Task item:
The whole listing is to be repeated exactly. Add nothing.

[Listed entries]
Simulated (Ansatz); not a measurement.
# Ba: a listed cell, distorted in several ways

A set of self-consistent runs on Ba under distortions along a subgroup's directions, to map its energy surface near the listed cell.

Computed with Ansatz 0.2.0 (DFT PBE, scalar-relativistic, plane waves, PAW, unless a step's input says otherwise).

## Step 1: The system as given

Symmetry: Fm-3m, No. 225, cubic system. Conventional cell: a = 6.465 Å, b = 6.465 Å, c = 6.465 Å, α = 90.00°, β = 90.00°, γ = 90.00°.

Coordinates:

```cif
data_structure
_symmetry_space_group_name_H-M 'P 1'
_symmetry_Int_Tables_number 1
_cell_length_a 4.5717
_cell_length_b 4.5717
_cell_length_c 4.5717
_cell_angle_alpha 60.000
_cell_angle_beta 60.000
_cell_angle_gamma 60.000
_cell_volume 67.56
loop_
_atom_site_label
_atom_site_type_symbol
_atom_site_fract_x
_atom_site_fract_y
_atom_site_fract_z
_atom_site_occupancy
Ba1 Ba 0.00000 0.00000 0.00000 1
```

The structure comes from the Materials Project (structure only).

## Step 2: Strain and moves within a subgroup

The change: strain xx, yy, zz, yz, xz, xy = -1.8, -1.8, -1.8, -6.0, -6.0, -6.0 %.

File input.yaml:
[/Listed entries]

Task response:
Simulated (Ansatz); not a measurement.
# Ba: a listed cell, distorted in several ways

A set of self-consistent runs on Ba under distortions along a subgroup's directions, to map its energy surface near the listed cell.

Computed with Ansatz 0.2.0 (DFT PBE, scalar-relativistic, plane waves, PAW, unless a step's input says otherwise).

## Step 1: The system as given

Symmetry: Fm-3m, No. 225, cubic system. Conventional cell: a = 6.465 Å, b = 6.465 Å, c = 6.465 Å, α = 90.00°, β = 90.00°, γ = 90.00°.

Coordinates:

```cif
data_structure
_symmetry_space_group_name_H-M 'P 1'
_symmetry_Int_Tables_number 1
_cell_length_a 4.5717
_cell_length_b 4.5717
_cell_length_c 4.5717
_cell_angle_alpha 60.000
_cell_angle_beta 60.000
_cell_angle_gamma 60.000
_cell_volume 67.56
loop_
_atom_site_label
_atom_site_type_symbol
_atom_site_fract_x
_atom_site_fract_y
_atom_site_fract_z
_atom_site_occupancy
Ba1 Ba 0.00000 0.00000 0.00000 1
```

The structure comes from the Materials Project (structure only).

## Step 2: Strain and moves within a subgroup

The change: strain xx, yy, zz, yz, xz, xy = -1.8, -1.8, -1.8, -6.0, -6.0, -6.0 %.

File input.yaml:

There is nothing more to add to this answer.